**Work instruction**
Nothing in the records may be altered, so transcribe them exactly.

**Provided records**
__________________________________________________
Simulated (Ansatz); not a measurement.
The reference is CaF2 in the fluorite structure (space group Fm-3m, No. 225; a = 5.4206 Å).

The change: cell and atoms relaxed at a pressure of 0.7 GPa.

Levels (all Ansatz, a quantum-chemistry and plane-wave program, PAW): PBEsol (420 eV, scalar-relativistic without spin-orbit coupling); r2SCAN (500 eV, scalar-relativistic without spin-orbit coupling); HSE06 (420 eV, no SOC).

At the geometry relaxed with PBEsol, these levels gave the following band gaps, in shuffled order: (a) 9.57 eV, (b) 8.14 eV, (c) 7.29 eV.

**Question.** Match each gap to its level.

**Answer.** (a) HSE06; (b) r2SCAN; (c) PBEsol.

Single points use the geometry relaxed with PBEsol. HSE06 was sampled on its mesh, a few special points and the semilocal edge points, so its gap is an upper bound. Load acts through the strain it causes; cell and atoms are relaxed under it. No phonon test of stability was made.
__________________________________________________

**Exercise output**
Simulated (Ansatz); not a measurement.
The reference is CaF2 in the fluorite structure (space group Fm-3m, No. 225; a = 5.4206 Å).

The change: cell and atoms relaxed at a pressure of 0.7 GPa.

Levels (all Ansatz, a quantum-chemistry and plane-wave program, PAW): PBEsol (420 eV, scalar-relativistic without spin-orbit coupling); r2SCAN (500 eV, scalar-relativistic without spin-orbit coupling); HSE06 (420 eV, no SOC).

At the geometry relaxed with PBEsol, these levels gave the following band gaps, in shuffled order: (a) 9.57 eV, (b) 8.14 eV, (c) 7.29 eV.

**Question.** Match each gap to its level.

**Answer.** (a) HSE06; (b) r2SCAN; (c) PBEsol.

Single points use the geometry relaxed with PBEsol. HSE06 was sampled on its mesh, a few special points and the semilocal edge points, so its gap is an upper bound. Load acts through the strain it causes; cell and atoms are relaxed under it. No phonon test of stability was made.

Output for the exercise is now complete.